-=-=-=-=-

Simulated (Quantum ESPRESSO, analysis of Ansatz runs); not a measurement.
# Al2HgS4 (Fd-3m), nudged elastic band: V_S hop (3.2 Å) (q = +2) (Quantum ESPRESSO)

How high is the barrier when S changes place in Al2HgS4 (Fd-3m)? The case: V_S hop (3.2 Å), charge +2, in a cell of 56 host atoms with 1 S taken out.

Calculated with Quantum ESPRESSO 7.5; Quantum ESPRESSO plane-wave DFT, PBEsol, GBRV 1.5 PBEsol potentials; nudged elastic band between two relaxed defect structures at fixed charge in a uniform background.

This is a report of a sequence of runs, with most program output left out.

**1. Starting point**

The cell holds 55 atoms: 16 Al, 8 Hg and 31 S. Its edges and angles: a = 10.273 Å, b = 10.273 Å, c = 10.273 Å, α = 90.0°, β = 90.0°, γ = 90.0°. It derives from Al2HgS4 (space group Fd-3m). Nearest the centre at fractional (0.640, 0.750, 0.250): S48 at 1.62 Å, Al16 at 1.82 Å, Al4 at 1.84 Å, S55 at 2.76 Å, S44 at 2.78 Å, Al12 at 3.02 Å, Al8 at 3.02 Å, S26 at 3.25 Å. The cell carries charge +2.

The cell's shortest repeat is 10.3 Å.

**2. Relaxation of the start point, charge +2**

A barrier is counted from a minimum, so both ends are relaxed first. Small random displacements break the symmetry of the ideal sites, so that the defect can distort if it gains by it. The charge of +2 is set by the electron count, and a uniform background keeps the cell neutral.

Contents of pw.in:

-=-=-=-=-

**Exercise**:
Everything in the material above from the line that has "The cell holds" through the line that has "point, charge +2**" must be duplicated exactly, with no other lines given.

**Worked solution**:
The cell holds 55 atoms: 16 Al, 8 Hg and 31 S. Its edges and angles: a = 10.273 Å, b = 10.273 Å, c = 10.273 Å, α = 90.0°, β = 90.0°, γ = 90.0°. It derives from Al2HgS4 (space group Fd-3m). Nearest the centre at fractional (0.640, 0.750, 0.250): S48 at 1.62 Å, Al16 at 1.82 Å, Al4 at 1.84 Å, S55 at 2.76 Å, S44 at 2.78 Å, Al12 at 3.02 Å, Al8 at 3.02 Å, S26 at 3.25 Å. The cell carries charge +2.

The cell's shortest repeat is 10.3 Å.

**2. Relaxation of the start point, charge +2**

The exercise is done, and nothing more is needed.